● **Assigned task**:
What appears from the first line of the data below through the line containing "### Step 1. The cell of the first run", both included, should be copied exactly, and nothing else.

Information given Block Start
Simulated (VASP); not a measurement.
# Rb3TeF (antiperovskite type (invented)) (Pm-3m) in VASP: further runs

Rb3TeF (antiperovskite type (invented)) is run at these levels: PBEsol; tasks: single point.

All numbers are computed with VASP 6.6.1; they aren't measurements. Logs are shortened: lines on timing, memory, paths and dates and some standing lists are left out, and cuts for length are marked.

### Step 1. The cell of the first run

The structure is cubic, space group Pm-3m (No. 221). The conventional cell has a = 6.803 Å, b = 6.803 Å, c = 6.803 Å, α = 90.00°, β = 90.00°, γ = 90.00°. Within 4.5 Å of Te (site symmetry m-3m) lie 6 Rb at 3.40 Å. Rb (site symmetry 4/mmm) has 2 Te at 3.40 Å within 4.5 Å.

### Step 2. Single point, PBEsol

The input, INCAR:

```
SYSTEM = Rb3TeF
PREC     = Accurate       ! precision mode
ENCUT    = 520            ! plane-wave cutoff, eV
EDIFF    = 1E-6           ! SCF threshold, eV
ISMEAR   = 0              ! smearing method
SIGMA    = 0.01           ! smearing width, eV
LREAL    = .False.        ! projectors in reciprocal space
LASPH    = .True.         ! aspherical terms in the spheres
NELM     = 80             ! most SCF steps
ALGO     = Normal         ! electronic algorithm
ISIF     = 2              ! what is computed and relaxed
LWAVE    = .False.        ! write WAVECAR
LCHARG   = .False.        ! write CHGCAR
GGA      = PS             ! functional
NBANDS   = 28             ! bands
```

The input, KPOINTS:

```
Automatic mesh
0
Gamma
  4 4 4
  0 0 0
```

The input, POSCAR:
Information given Block End

● **Worked solution**:
Simulated (VASP); not a measurement.
# Rb3TeF (antiperovskite type (invented)) (Pm-3m) in VASP: further runs

Rb3TeF (antiperovskite type (invented)) is run at these levels: PBEsol; tasks: single point.

All numbers are computed with VASP 6.6.1; they aren't measurements. Logs are shortened: lines on timing, memory, paths and dates and some standing lists are left out, and cuts for length are marked.

### Step 1. The cell of the first run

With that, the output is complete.